***** PROVIDED RECORDS *****

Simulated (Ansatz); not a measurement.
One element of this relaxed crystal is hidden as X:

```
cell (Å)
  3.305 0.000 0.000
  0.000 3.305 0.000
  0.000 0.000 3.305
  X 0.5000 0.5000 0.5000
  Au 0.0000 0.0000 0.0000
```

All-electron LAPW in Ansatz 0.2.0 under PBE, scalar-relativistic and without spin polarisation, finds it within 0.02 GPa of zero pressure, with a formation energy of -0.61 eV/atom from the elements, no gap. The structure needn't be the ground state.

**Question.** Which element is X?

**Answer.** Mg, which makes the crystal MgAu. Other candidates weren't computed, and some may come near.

*****

ASSIGNMENT:
A word-for-word copy of the lines above from the one with "One element of" through the one with "element is X?", inclusive, is the only output wanted.

SOLUTION:
One element of this relaxed crystal is hidden as X:

```
cell (Å)
  3.305 0.000 0.000
  0.000 3.305 0.000
  0.000 0.000 3.305
  X 0.5000 0.5000 0.5000
  Au 0.0000 0.0000 0.0000
```

All-electron LAPW in Ansatz 0.2.0 under PBE, scalar-relativistic and without spin polarisation, finds it within 0.02 GPa of zero pressure, with a formation energy of -0.61 eV/atom from the elements, no gap. The structure needn't be the ground state.

**Question.** Which element is X?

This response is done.